Action item =>
Could you return the full listing, every line exactly as given?

·····
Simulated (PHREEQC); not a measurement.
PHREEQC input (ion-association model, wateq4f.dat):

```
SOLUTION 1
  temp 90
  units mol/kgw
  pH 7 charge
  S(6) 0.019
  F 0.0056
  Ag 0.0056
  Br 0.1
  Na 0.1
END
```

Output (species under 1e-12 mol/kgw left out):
·····

Answer area =>
Simulated (PHREEQC); not a measurement.
PHREEQC input (ion-association model, wateq4f.dat):

```
SOLUTION 1
  temp 90
  units mol/kgw
  pH 7 charge
  S(6) 0.019
  F 0.0056
  Ag 0.0056
  Br 0.1
  Na 0.1
END
```

Output (species under 1e-12 mol/kgw left out):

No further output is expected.